● Information provided:
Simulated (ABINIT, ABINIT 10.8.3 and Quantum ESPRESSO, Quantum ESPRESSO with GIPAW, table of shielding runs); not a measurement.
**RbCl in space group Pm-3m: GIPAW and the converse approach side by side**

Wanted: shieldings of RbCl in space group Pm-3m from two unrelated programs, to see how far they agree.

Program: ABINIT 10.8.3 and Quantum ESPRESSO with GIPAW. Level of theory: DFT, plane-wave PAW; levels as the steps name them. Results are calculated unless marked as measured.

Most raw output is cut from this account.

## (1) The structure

● Task item: Restate all the material exactly, word for word.

● Worked solution:
Simulated (ABINIT, ABINIT 10.8.3 and Quantum ESPRESSO, Quantum ESPRESSO with GIPAW, table of shielding runs); not a measurement.
**RbCl in space group Pm-3m: GIPAW and the converse approach side by side**

Wanted: shieldings of RbCl in space group Pm-3m from two unrelated programs, to see how far they agree.

Program: ABINIT 10.8.3 and Quantum ESPRESSO with GIPAW. Level of theory: DFT, plane-wave PAW; levels as the steps name them. Results are calculated unless marked as measured.

Most raw output is cut from this account.

## (1) The structure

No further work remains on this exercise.